§ ACTION ITEM: Transcribe the following entries word for word. End with the line where "Method: DFT with" appears.

§ INFORMATION SUPPLIED:
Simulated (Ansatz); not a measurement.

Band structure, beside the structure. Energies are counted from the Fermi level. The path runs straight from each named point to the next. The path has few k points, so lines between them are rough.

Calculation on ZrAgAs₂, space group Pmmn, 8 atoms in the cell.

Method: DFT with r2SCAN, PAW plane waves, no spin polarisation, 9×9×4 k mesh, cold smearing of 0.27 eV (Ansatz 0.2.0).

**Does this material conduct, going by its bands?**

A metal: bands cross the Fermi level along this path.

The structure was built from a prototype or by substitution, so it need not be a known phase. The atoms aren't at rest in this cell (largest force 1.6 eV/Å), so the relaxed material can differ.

§ TASK RESULT:
Simulated (Ansatz); not a measurement.

Band structure, beside the structure. Energies are counted from the Fermi level. The path runs straight from each named point to the next. The path has few k points, so lines between them are rough.

Calculation on ZrAgAs₂, space group Pmmn, 8 atoms in the cell.

Method: DFT with r2SCAN, PAW plane waves, no spin polarisation, 9×9×4 k mesh, cold smearing of 0.27 eV (Ansatz 0.2.0).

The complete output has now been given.